:: Information shown ::
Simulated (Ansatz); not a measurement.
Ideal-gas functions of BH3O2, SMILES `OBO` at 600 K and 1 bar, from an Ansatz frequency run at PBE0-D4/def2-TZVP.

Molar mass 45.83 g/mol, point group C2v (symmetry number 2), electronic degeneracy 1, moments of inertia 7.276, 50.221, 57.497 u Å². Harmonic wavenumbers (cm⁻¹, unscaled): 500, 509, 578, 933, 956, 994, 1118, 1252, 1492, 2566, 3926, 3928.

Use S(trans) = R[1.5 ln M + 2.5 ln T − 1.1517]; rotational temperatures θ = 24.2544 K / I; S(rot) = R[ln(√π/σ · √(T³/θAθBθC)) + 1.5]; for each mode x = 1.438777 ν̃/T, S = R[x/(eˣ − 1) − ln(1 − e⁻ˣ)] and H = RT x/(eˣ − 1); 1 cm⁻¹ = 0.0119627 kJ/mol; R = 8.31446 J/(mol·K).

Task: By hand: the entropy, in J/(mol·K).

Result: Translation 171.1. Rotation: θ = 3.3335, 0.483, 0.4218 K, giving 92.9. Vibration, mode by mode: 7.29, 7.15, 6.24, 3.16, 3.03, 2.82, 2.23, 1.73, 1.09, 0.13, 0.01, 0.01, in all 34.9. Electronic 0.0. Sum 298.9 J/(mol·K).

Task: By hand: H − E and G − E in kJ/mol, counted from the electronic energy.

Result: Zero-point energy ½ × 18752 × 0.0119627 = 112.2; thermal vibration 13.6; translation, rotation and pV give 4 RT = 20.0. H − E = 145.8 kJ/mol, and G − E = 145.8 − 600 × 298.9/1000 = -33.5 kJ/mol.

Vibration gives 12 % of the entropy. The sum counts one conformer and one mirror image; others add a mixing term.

:: Requirement ::
Among the records above, repeat exactly the line with "Task: By hand: H", the line with "Result: Zero-point energy", and every line in between, and only those.

:: Exercise response ::
Task: By hand: H − E and G − E in kJ/mol, counted from the electronic energy.

Result: Zero-point energy ½ × 18752 × 0.0119627 = 112.2; thermal vibration 13.6; translation, rotation and pV give 4 RT = 20.0. H − E = 145.8 kJ/mol, and G − E = 145.8 − 600 × 298.9/1000 = -33.5 kJ/mol.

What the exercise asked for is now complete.